* Provided information:
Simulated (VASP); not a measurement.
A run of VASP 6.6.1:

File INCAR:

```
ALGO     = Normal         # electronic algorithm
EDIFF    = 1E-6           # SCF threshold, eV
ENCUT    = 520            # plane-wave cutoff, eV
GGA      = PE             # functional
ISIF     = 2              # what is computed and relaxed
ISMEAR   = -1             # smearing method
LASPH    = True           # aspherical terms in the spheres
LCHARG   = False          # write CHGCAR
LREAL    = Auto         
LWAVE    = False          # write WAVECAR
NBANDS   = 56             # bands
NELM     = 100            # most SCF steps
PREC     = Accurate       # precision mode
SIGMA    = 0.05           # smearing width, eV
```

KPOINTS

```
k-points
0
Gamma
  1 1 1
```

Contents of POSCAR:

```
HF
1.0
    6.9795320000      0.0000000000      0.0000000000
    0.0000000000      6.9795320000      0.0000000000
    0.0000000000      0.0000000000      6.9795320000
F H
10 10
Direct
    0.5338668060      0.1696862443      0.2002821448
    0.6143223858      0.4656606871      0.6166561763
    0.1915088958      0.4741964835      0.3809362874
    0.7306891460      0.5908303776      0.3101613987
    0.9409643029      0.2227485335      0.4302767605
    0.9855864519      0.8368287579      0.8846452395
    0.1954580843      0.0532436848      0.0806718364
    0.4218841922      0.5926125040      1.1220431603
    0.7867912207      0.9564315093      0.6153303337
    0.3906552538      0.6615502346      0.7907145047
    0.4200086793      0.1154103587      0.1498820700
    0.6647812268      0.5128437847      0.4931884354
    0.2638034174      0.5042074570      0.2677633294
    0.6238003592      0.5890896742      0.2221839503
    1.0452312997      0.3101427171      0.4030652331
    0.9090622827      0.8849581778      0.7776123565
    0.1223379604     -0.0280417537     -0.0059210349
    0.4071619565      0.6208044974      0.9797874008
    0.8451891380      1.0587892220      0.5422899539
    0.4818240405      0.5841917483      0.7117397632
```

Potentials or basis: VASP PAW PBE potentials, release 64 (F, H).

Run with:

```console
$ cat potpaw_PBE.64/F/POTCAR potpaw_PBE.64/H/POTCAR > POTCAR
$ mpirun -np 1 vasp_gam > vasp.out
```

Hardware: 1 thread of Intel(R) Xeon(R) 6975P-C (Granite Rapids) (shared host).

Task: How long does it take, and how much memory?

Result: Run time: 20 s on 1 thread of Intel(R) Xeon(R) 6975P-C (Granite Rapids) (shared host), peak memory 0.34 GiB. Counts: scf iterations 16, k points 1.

* Action item:
Would you restate exactly the lines of the material above, from its opening line through the line with "Task: How long", and output only those?

* Task response:
Simulated (VASP); not a measurement.
A run of VASP 6.6.1:

File INCAR:

```
ALGO     = Normal         # electronic algorithm
EDIFF    = 1E-6           # SCF threshold, eV
ENCUT    = 520            # plane-wave cutoff, eV
GGA      = PE             # functional
ISIF     = 2              # what is computed and relaxed
ISMEAR   = -1             # smearing method
LASPH    = True           # aspherical terms in the spheres
LCHARG   = False          # write CHGCAR
LREAL    = Auto         
LWAVE    = False          # write WAVECAR
NBANDS   = 56             # bands
NELM     = 100            # most SCF steps
PREC     = Accurate       # precision mode
SIGMA    = 0.05           # smearing width, eV
```

KPOINTS

```
k-points
0
Gamma
  1 1 1
```

Contents of POSCAR:

```
HF
1.0
    6.9795320000      0.0000000000      0.0000000000
    0.0000000000      6.9795320000      0.0000000000
    0.0000000000      0.0000000000      6.9795320000
F H
10 10
Direct
    0.5338668060      0.1696862443      0.2002821448
    0.6143223858      0.4656606871      0.6166561763
    0.1915088958      0.4741964835      0.3809362874
    0.7306891460      0.5908303776      0.3101613987
    0.9409643029      0.2227485335      0.4302767605
    0.9855864519      0.8368287579      0.8846452395
    0.1954580843      0.0532436848      0.0806718364
    0.4218841922      0.5926125040      1.1220431603
    0.7867912207      0.9564315093      0.6153303337
    0.3906552538      0.6615502346      0.7907145047
    0.4200086793      0.1154103587      0.1498820700
    0.6647812268      0.5128437847      0.4931884354
    0.2638034174      0.5042074570      0.2677633294
    0.6238003592      0.5890896742      0.2221839503
    1.0452312997      0.3101427171      0.4030652331
    0.9090622827      0.8849581778      0.7776123565
    0.1223379604     -0.0280417537     -0.0059210349
    0.4071619565      0.6208044974      0.9797874008
    0.8451891380      1.0587892220      0.5422899539
    0.4818240405      0.5841917483      0.7117397632
```

Potentials or basis: VASP PAW PBE potentials, release 64 (F, H).

Run with:

```console
$ cat potpaw_PBE.64/F/POTCAR potpaw_PBE.64/H/POTCAR > POTCAR
$ mpirun -np 1 vasp_gam > vasp.out
```

Hardware: 1 thread of Intel(R) Xeon(R) 6975P-C (Granite Rapids) (shared host).

Task: How long does it take, and how much memory?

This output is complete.